Task item: The lines below are to be quoted exactly, from the first through the one that contains "KTaO₃ (space group".

Raw data:
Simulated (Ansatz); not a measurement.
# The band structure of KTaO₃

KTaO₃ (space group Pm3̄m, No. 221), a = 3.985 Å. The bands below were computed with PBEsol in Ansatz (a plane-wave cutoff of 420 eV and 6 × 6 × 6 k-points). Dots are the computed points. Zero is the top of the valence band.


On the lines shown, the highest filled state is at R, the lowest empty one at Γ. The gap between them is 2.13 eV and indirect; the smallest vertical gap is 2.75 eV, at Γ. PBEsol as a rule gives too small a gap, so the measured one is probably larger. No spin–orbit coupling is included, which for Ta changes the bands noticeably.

Task response:
Simulated (Ansatz); not a measurement.
# The band structure of KTaO₃

KTaO₃ (space group Pm3̄m, No. 221), a = 3.985 Å. The bands below were computed with PBEsol in Ansatz (a plane-wave cutoff of 420 eV and 6 × 6 × 6 k-points). Dots are the computed points. Zero is the top of the valence band.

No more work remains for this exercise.